****

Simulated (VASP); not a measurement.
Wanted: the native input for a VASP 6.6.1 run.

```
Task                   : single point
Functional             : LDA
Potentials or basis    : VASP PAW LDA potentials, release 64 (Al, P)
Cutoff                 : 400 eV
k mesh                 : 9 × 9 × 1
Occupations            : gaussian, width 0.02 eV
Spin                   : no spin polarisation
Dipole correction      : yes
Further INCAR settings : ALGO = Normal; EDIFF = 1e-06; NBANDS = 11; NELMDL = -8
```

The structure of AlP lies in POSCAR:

****

## Requirement:
Would you please copy out every line of the data exactly?

## Exercise solution:
Simulated (VASP); not a measurement.
Wanted: the native input for a VASP 6.6.1 run.

```
Task                   : single point
Functional             : LDA
Potentials or basis    : VASP PAW LDA potentials, release 64 (Al, P)
Cutoff                 : 400 eV
k mesh                 : 9 × 9 × 1
Occupations            : gaussian, width 0.02 eV
Spin                   : no spin polarisation
Dipole correction      : yes
Further INCAR settings : ALGO = Normal; EDIFF = 1e-06; NBANDS = 11; NELMDL = -8
```

The structure of AlP lies in POSCAR:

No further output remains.